REQUIRED ACTION: Every line of the listing must be repeated exactly.

RECORD SET:
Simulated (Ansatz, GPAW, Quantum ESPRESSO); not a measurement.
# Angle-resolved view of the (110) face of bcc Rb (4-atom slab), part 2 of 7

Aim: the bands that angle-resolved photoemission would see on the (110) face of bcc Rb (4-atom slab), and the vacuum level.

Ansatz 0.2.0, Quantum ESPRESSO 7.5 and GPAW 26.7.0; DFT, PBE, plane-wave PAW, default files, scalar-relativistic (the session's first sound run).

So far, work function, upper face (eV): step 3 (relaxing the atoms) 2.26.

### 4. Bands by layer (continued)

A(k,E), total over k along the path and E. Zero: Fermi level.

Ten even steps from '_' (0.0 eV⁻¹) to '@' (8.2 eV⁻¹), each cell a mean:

TASK RESULT:
Simulated (Ansatz, GPAW, Quantum ESPRESSO); not a measurement.
# Angle-resolved view of the (110) face of bcc Rb (4-atom slab), part 2 of 7

Aim: the bands that angle-resolved photoemission would see on the (110) face of bcc Rb (4-atom slab), and the vacuum level.

Ansatz 0.2.0, Quantum ESPRESSO 7.5 and GPAW 26.7.0; DFT, PBE, plane-wave PAW, default files, scalar-relativistic (the session's first sound run).

So far, work function, upper face (eV): step 3 (relaxing the atoms) 2.26.

### 4. Bands by layer (continued)

A(k,E), total over k along the path and E. Zero: Fermi level.

Ten even steps from '_' (0.0 eV⁻¹) to '@' (8.2 eV⁻¹), each cell a mean:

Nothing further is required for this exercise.